[Work item]: Every line of the material has to be retyped exactly.

+ + + + +

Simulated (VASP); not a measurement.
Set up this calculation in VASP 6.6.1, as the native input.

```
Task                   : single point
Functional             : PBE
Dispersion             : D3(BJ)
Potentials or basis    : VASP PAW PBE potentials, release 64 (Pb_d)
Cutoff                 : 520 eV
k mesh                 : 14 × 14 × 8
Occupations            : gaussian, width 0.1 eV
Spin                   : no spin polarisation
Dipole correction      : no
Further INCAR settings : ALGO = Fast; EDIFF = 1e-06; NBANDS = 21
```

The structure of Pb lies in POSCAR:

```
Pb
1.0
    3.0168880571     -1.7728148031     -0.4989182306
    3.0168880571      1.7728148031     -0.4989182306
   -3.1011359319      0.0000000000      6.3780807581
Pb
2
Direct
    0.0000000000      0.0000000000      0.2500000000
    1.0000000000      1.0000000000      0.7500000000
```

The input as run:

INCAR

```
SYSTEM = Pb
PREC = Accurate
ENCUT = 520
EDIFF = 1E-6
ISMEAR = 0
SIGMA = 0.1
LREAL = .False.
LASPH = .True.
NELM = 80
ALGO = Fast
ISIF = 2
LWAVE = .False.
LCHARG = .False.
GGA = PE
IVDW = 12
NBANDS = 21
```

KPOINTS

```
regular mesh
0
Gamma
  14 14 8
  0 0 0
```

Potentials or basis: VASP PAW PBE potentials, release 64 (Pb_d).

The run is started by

+ + + + +

[Your response]:
Simulated (VASP); not a measurement.
Set up this calculation in VASP 6.6.1, as the native input.

```
Task                   : single point
Functional             : PBE
Dispersion             : D3(BJ)
Potentials or basis    : VASP PAW PBE potentials, release 64 (Pb_d)
Cutoff                 : 520 eV
k mesh                 : 14 × 14 × 8
Occupations            : gaussian, width 0.1 eV
Spin                   : no spin polarisation
Dipole correction      : no
Further INCAR settings : ALGO = Fast; EDIFF = 1e-06; NBANDS = 21
```

The structure of Pb lies in POSCAR:

```
Pb
1.0
    3.0168880571     -1.7728148031     -0.4989182306
    3.0168880571      1.7728148031     -0.4989182306
   -3.1011359319      0.0000000000      6.3780807581
Pb
2
Direct
    0.0000000000      0.0000000000      0.2500000000
    1.0000000000      1.0000000000      0.7500000000
```

The input as run:

INCAR

```
SYSTEM = Pb
PREC = Accurate
ENCUT = 520
EDIFF = 1E-6
ISMEAR = 0
SIGMA = 0.1
LREAL = .False.
LASPH = .True.
NELM = 80
ALGO = Fast
ISIF = 2
LWAVE = .False.
LCHARG = .False.
GGA = PE
IVDW = 12
NBANDS = 21
```

KPOINTS

```
regular mesh
0
Gamma
  14 14 8
  0 0 0
```

Potentials or basis: VASP PAW PBE potentials, release 64 (Pb_d).

The run is started by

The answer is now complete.